DATASET EXCERPTS |
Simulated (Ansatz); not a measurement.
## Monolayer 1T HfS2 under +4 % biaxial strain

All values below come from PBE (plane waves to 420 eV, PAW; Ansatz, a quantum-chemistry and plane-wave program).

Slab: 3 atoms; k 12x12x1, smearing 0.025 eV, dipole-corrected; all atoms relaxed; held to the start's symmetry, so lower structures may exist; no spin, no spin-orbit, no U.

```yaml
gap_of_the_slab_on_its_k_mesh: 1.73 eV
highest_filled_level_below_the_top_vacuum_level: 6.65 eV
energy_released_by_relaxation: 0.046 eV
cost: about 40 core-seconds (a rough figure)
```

REQUIRED ACTION | Nothing should be dropped: transcribe all the material exactly.

SOLUTION |
Simulated (Ansatz); not a measurement.
## Monolayer 1T HfS2 under +4 % biaxial strain

All values below come from PBE (plane waves to 420 eV, PAW; Ansatz, a quantum-chemistry and plane-wave program).

Slab: 3 atoms; k 12x12x1, smearing 0.025 eV, dipole-corrected; all atoms relaxed; held to the start's symmetry, so lower structures may exist; no spin, no spin-orbit, no U.

```yaml
gap_of_the_slab_on_its_k_mesh: 1.73 eV
highest_filled_level_below_the_top_vacuum_level: 6.65 eV
energy_released_by_relaxation: 0.046 eV
cost: about 40 core-seconds (a rough figure)
```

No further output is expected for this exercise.